Source material —
═══

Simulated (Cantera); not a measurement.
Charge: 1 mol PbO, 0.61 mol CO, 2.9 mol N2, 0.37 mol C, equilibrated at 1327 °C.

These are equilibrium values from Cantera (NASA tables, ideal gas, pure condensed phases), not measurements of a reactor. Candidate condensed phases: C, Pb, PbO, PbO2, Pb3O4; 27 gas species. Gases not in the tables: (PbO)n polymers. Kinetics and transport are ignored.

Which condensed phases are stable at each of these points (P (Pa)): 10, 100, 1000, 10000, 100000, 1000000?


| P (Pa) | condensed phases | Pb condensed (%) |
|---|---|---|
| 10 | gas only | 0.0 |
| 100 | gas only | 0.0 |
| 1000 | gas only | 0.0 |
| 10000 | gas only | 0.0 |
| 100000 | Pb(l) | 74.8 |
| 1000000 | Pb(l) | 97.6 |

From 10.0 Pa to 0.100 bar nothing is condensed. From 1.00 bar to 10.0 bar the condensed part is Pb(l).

═══

Work request — Exactly as given, restate all the lines above.

Your solution —
Simulated (Cantera); not a measurement.
Charge: 1 mol PbO, 0.61 mol CO, 2.9 mol N2, 0.37 mol C, equilibrated at 1327 °C.

These are equilibrium values from Cantera (NASA tables, ideal gas, pure condensed phases), not measurements of a reactor. Candidate condensed phases: C, Pb, PbO, PbO2, Pb3O4; 27 gas species. Gases not in the tables: (PbO)n polymers. Kinetics and transport are ignored.

Which condensed phases are stable at each of these points (P (Pa)): 10, 100, 1000, 10000, 100000, 1000000?


| P (Pa) | condensed phases | Pb condensed (%) |
|---|---|---|
| 10 | gas only | 0.0 |
| 100 | gas only | 0.0 |
| 1000 | gas only | 0.0 |
| 10000 | gas only | 0.0 |
| 100000 | Pb(l) | 74.8 |
| 1000000 | Pb(l) | 97.6 |

From 10.0 Pa to 0.100 bar nothing is condensed. From 1.00 bar to 10.0 bar the condensed part is Pb(l).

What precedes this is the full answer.